> [WORK ORDER] Transcribe the records below exactly, from their first line through the line containing "The cell: 32". Omit every line after it.

> [SUPPLIED INFORMATION]
= Beginning of Section =

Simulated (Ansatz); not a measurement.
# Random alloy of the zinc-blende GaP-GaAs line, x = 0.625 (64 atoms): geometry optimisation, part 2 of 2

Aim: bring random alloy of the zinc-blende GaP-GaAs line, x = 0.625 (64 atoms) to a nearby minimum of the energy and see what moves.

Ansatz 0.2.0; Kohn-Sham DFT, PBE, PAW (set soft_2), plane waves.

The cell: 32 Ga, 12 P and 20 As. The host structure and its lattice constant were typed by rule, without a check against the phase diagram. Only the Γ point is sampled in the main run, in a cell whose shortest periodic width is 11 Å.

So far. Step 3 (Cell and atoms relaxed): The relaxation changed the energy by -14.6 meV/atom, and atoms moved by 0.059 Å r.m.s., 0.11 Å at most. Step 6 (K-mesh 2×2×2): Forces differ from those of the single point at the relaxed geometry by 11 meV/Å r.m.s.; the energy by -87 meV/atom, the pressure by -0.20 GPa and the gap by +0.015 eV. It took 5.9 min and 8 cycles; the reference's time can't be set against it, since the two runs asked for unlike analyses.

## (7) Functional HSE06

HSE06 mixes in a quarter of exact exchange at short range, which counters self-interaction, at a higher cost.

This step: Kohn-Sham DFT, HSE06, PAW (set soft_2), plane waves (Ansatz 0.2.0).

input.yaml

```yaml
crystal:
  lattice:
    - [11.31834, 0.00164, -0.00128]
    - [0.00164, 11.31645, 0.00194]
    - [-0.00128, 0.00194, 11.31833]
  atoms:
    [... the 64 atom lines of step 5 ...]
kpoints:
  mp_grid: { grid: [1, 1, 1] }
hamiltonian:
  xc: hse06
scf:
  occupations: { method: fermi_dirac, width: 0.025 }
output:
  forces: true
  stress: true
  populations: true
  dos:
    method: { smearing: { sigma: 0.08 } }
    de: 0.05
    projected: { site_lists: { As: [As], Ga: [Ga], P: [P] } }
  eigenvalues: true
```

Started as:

= End of Section =

> [RESPONSE AREA]
Simulated (Ansatz); not a measurement.
# Random alloy of the zinc-blende GaP-GaAs line, x = 0.625 (64 atoms): geometry optimisation, part 2 of 2

Aim: bring random alloy of the zinc-blende GaP-GaAs line, x = 0.625 (64 atoms) to a nearby minimum of the energy and see what moves.

Ansatz 0.2.0; Kohn-Sham DFT, PBE, PAW (set soft_2), plane waves.

The cell: 32 Ga, 12 P and 20 As. The host structure and its lattice constant were typed by rule, without a check against the phase diagram. Only the Γ point is sampled in the main run, in a cell whose shortest periodic width is 11 Å.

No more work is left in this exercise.